#### Information ####
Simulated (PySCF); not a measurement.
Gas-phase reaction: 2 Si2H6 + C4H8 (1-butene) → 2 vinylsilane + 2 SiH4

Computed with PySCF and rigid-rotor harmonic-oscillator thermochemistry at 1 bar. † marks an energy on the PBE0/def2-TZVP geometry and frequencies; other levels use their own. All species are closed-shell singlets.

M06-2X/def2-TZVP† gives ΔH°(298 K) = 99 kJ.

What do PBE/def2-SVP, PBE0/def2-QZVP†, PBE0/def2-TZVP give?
####

Assigned task:
Keeping each line exactly as it is, retype all of the data.

Result:
Simulated (PySCF); not a measurement.
Gas-phase reaction: 2 Si2H6 + C4H8 (1-butene) → 2 vinylsilane + 2 SiH4

Computed with PySCF and rigid-rotor harmonic-oscillator thermochemistry at 1 bar. † marks an energy on the PBE0/def2-TZVP geometry and frequencies; other levels use their own. All species are closed-shell singlets.

M06-2X/def2-TZVP† gives ΔH°(298 K) = 99 kJ.

What do PBE/def2-SVP, PBE0/def2-QZVP†, PBE0/def2-TZVP give?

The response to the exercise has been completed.